Start of Block

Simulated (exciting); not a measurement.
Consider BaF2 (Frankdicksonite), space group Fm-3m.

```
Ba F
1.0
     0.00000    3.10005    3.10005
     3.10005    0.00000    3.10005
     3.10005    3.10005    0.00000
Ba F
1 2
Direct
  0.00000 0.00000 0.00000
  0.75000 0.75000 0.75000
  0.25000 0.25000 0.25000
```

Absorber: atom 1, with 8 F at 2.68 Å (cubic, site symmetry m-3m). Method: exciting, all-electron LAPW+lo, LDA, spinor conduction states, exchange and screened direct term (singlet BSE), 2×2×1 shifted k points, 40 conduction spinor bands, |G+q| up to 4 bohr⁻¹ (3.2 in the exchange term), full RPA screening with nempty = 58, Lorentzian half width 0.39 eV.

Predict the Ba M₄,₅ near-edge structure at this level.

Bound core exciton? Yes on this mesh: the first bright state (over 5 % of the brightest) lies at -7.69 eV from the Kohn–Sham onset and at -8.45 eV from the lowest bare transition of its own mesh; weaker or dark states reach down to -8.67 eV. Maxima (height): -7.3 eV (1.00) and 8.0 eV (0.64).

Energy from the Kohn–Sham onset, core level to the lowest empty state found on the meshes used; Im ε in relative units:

End of Block

▸ Work request
Output the listing verbatim through the "Predict the Ba" line.

▸ Response
Simulated (exciting); not a measurement.
Consider BaF2 (Frankdicksonite), space group Fm-3m.

```
Ba F
1.0
     0.00000    3.10005    3.10005
     3.10005    0.00000    3.10005
     3.10005    3.10005    0.00000
Ba F
1 2
Direct
  0.00000 0.00000 0.00000
  0.75000 0.75000 0.75000
  0.25000 0.25000 0.25000
```

Absorber: atom 1, with 8 F at 2.68 Å (cubic, site symmetry m-3m). Method: exciting, all-electron LAPW+lo, LDA, spinor conduction states, exchange and screened direct term (singlet BSE), 2×2×1 shifted k points, 40 conduction spinor bands, |G+q| up to 4 bohr⁻¹ (3.2 in the exchange term), full RPA screening with nempty = 58, Lorentzian half width 0.39 eV.

Predict the Ba M₄,₅ near-edge structure at this level.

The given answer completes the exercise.